--------------------------------------------------

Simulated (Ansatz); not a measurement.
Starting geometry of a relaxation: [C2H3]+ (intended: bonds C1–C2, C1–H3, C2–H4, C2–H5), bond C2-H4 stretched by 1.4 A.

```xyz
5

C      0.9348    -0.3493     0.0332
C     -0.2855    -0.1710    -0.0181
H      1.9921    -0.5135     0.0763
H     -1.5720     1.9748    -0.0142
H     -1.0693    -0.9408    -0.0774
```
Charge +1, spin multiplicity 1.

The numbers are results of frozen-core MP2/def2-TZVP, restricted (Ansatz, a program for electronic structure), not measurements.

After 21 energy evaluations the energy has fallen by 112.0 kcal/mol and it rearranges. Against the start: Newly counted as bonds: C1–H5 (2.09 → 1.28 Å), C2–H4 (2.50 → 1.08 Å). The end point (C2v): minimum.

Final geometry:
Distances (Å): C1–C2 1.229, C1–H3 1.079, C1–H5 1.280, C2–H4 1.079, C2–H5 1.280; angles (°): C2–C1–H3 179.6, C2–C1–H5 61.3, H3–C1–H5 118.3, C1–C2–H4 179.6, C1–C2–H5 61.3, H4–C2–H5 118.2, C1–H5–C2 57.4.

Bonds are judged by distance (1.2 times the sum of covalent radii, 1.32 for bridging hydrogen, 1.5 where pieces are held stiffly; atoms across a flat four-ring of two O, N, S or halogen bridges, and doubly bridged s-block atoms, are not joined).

--------------------------------------------------

- **ASSIGNMENT**:
When you restate the listing, keep each line identical to the original.

- **TASK ANSWER**:
Simulated (Ansatz); not a measurement.
Starting geometry of a relaxation: [C2H3]+ (intended: bonds C1–C2, C1–H3, C2–H4, C2–H5), bond C2-H4 stretched by 1.4 A.

```xyz
5

C      0.9348    -0.3493     0.0332
C     -0.2855    -0.1710    -0.0181
H      1.9921    -0.5135     0.0763
H     -1.5720     1.9748    -0.0142
H     -1.0693    -0.9408    -0.0774
```
Charge +1, spin multiplicity 1.

The numbers are results of frozen-core MP2/def2-TZVP, restricted (Ansatz, a program for electronic structure), not measurements.

After 21 energy evaluations the energy has fallen by 112.0 kcal/mol and it rearranges. Against the start: Newly counted as bonds: C1–H5 (2.09 → 1.28 Å), C2–H4 (2.50 → 1.08 Å). The end point (C2v): minimum.

Final geometry:
Distances (Å): C1–C2 1.229, C1–H3 1.079, C1–H5 1.280, C2–H4 1.079, C2–H5 1.280; angles (°): C2–C1–H3 179.6, C2–C1–H5 61.3, H3–C1–H5 118.3, C1–C2–H4 179.6, C1–C2–H5 61.3, H4–C2–H5 118.2, C1–H5–C2 57.4.

Bonds are judged by distance (1.2 times the sum of covalent radii, 1.32 for bridging hydrogen, 1.5 where pieces are held stiffly; atoms across a flat four-ring of two O, N, S or halogen bridges, and doubly bridged s-block atoms, are not joined).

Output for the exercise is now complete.